== Assigned task ==
Give again, word for word, every line in the entries below from the line with "The structure of" up to and including the line with "Q: What changed between the two?", and no other line.

----- Dataset excerpts -----

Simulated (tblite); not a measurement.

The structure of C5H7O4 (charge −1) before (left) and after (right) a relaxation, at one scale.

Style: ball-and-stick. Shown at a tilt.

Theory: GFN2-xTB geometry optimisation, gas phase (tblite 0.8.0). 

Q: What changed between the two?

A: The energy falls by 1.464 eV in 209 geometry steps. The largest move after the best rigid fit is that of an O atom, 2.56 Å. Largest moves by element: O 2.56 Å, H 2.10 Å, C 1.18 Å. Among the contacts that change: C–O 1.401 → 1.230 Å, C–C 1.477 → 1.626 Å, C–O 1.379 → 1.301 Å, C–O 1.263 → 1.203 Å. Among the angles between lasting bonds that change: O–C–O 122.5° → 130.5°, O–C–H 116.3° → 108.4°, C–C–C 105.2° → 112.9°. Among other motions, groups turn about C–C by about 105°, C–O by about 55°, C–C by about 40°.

-----

== Problem solution ==
The structure of C5H7O4 (charge −1) before (left) and after (right) a relaxation, at one scale.

Style: ball-and-stick. Shown at a tilt.

Theory: GFN2-xTB geometry optimisation, gas phase (tblite 0.8.0). 

Q: What changed between the two?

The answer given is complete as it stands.